## WORK ITEM
Produce the records below again, word for word, but stop after the line that contains "This cell differs".

------------------------------------------------
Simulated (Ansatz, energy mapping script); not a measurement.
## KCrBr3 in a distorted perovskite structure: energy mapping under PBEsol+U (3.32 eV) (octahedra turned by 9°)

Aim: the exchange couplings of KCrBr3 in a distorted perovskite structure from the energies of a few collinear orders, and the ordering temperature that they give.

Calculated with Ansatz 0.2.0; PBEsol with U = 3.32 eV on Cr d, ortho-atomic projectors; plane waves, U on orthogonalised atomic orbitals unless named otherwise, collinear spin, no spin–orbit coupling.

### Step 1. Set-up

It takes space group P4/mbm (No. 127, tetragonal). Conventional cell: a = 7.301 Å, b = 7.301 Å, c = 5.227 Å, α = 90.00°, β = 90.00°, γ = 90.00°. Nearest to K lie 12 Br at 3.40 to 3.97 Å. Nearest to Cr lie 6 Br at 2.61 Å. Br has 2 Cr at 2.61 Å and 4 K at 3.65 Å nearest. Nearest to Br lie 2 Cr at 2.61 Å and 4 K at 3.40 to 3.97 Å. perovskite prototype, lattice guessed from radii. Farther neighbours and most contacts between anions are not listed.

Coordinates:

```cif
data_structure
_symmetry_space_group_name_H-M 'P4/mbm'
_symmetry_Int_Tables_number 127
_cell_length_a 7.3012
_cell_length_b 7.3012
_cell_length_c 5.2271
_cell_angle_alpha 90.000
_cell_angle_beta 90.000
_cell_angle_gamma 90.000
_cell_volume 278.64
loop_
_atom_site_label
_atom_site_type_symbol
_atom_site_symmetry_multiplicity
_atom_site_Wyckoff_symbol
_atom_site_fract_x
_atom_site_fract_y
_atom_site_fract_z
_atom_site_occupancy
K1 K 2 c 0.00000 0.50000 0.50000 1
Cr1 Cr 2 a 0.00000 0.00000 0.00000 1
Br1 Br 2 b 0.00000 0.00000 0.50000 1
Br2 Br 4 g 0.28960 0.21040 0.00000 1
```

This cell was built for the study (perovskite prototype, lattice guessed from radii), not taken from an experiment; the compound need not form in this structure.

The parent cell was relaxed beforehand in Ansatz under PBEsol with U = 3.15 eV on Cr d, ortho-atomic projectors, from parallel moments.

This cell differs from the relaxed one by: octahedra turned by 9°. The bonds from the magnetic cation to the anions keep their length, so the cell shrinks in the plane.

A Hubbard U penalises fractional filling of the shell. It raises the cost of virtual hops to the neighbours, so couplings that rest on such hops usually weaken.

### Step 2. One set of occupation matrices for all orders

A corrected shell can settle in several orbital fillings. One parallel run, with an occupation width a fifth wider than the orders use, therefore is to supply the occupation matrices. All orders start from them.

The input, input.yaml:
------------------------------------------------

## EXERCISE OUTPUT
Simulated (Ansatz, energy mapping script); not a measurement.
## KCrBr3 in a distorted perovskite structure: energy mapping under PBEsol+U (3.32 eV) (octahedra turned by 9°)

Aim: the exchange couplings of KCrBr3 in a distorted perovskite structure from the energies of a few collinear orders, and the ordering temperature that they give.

Calculated with Ansatz 0.2.0; PBEsol with U = 3.32 eV on Cr d, ortho-atomic projectors; plane waves, U on orthogonalised atomic orbitals unless named otherwise, collinear spin, no spin–orbit coupling.

### Step 1. Set-up

It takes space group P4/mbm (No. 127, tetragonal). Conventional cell: a = 7.301 Å, b = 7.301 Å, c = 5.227 Å, α = 90.00°, β = 90.00°, γ = 90.00°. Nearest to K lie 12 Br at 3.40 to 3.97 Å. Nearest to Cr lie 6 Br at 2.61 Å. Br has 2 Cr at 2.61 Å and 4 K at 3.65 Å nearest. Nearest to Br lie 2 Cr at 2.61 Å and 4 K at 3.40 to 3.97 Å. perovskite prototype, lattice guessed from radii. Farther neighbours and most contacts between anions are not listed.

Coordinates:

```cif
data_structure
_symmetry_space_group_name_H-M 'P4/mbm'
_symmetry_Int_Tables_number 127
_cell_length_a 7.3012
_cell_length_b 7.3012
_cell_length_c 5.2271
_cell_angle_alpha 90.000
_cell_angle_beta 90.000
_cell_angle_gamma 90.000
_cell_volume 278.64
loop_
_atom_site_label
_atom_site_type_symbol
_atom_site_symmetry_multiplicity
_atom_site_Wyckoff_symbol
_atom_site_fract_x
_atom_site_fract_y
_atom_site_fract_z
_atom_site_occupancy
K1 K 2 c 0.00000 0.50000 0.50000 1
Cr1 Cr 2 a 0.00000 0.00000 0.00000 1
Br1 Br 2 b 0.00000 0.00000 0.50000 1
Br2 Br 4 g 0.28960 0.21040 0.00000 1
```

This cell was built for the study (perovskite prototype, lattice guessed from radii), not taken from an experiment; the compound need not form in this structure.

The parent cell was relaxed beforehand in Ansatz under PBEsol with U = 3.15 eV on Cr d, ortho-atomic projectors, from parallel moments.

This cell differs from the relaxed one by: octahedra turned by 9°. The bonds from the magnetic cation to the anions keep their length, so the cell shrinks in the plane.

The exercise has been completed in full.